[[ RECORD SET open ]]

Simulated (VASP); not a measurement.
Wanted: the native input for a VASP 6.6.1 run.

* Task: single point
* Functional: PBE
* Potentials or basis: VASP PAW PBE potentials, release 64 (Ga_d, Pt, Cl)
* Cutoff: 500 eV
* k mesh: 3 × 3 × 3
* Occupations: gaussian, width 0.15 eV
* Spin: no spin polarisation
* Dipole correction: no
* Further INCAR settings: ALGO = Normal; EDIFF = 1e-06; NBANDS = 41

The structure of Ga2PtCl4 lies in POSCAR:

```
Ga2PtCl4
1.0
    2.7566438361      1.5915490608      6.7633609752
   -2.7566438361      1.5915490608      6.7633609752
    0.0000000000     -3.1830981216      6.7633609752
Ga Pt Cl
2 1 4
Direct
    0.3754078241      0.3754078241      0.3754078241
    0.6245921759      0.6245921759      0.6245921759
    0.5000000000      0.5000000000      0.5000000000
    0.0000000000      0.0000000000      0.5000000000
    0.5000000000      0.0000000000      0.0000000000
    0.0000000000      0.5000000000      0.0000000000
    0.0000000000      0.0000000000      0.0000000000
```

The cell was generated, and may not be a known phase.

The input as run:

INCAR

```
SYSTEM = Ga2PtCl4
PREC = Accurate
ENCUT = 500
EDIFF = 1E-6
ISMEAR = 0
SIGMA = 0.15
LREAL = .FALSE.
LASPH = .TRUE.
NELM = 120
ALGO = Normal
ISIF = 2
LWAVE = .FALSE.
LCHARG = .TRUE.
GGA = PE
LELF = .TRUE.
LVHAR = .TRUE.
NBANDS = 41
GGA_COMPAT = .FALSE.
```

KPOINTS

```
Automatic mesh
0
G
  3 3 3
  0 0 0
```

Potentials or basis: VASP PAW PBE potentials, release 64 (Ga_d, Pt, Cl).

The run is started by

[[ RECORD SET closed ]]

-- ACTIVITY --
Give again, unchanged, the lines running from the top of the material above through the line that has "mesh: 3 × 3 × 3", and nothing more.

-- RESULT --
Simulated (VASP); not a measurement.
Wanted: the native input for a VASP 6.6.1 run.

* Task: single point
* Functional: PBE
* Potentials or basis: VASP PAW PBE potentials, release 64 (Ga_d, Pt, Cl)
* Cutoff: 500 eV
* k mesh: 3 × 3 × 3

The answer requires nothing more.